☆ ☆ ☆ ☆ ☆

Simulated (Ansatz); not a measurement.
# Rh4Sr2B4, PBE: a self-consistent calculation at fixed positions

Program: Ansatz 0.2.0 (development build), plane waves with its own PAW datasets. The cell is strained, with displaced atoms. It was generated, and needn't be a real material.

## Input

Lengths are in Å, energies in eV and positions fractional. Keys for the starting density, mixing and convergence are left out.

☆ ☆ ☆ ☆ ☆

EXERCISE>
Could you write out the material above exactly as it appears?

ANSWER AREA>
Simulated (Ansatz); not a measurement.
# Rh4Sr2B4, PBE: a self-consistent calculation at fixed positions

Program: Ansatz 0.2.0 (development build), plane waves with its own PAW datasets. The cell is strained, with displaced atoms. It was generated, and needn't be a real material.

## Input

Lengths are in Å, energies in eV and positions fractional. Keys for the starting density, mixing and convergence are left out.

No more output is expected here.